▶ [ACTIVITY]: Repeat the entries beneath in their entirety, precisely as given.

=== Begin Enclosure ===

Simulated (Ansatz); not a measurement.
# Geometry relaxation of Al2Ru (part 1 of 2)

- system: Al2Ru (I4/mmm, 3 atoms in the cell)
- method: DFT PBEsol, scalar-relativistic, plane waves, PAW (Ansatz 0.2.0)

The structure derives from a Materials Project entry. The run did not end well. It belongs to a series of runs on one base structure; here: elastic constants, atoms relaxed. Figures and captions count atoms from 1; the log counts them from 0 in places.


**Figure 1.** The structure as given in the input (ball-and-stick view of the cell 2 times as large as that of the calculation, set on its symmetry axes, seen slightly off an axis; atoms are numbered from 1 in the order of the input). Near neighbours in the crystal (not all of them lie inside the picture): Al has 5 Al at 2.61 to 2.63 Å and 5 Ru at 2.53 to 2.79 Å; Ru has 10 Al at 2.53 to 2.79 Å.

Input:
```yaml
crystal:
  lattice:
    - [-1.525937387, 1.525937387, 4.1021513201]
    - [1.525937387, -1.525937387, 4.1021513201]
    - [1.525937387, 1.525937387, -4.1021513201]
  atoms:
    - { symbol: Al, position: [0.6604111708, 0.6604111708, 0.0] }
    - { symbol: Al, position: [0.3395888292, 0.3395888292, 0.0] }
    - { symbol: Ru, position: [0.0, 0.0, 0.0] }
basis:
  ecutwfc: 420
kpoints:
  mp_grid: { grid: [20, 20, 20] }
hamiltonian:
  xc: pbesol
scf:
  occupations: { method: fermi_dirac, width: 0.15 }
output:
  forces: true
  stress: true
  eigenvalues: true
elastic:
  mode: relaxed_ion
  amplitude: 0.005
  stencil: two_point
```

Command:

=== End Enclosure ===

▶ [SOLUTION]:
Simulated (Ansatz); not a measurement.
# Geometry relaxation of Al2Ru (part 1 of 2)

- system: Al2Ru (I4/mmm, 3 atoms in the cell)
- method: DFT PBEsol, scalar-relativistic, plane waves, PAW (Ansatz 0.2.0)

The structure derives from a Materials Project entry. The run did not end well. It belongs to a series of runs on one base structure; here: elastic constants, atoms relaxed. Figures and captions count atoms from 1; the log counts them from 0 in places.


**Figure 1.** The structure as given in the input (ball-and-stick view of the cell 2 times as large as that of the calculation, set on its symmetry axes, seen slightly off an axis; atoms are numbered from 1 in the order of the input). Near neighbours in the crystal (not all of them lie inside the picture): Al has 5 Al at 2.61 to 2.63 Å and 5 Ru at 2.53 to 2.79 Å; Ru has 10 Al at 2.53 to 2.79 Å.

Input:
```yaml
crystal:
  lattice:
    - [-1.525937387, 1.525937387, 4.1021513201]
    - [1.525937387, -1.525937387, 4.1021513201]
    - [1.525937387, 1.525937387, -4.1021513201]
  atoms:
    - { symbol: Al, position: [0.6604111708, 0.6604111708, 0.0] }
    - { symbol: Al, position: [0.3395888292, 0.3395888292, 0.0] }
    - { symbol: Ru, position: [0.0, 0.0, 0.0] }
basis:
  ecutwfc: 420
kpoints:
  mp_grid: { grid: [20, 20, 20] }
hamiltonian:
  xc: pbesol
scf:
  occupations: { method: fermi_dirac, width: 0.15 }
output:
  forces: true
  stress: true
  eigenvalues: true
elastic:
  mode: relaxed_ion
  amplitude: 0.005
  stencil: two_point
```

Command:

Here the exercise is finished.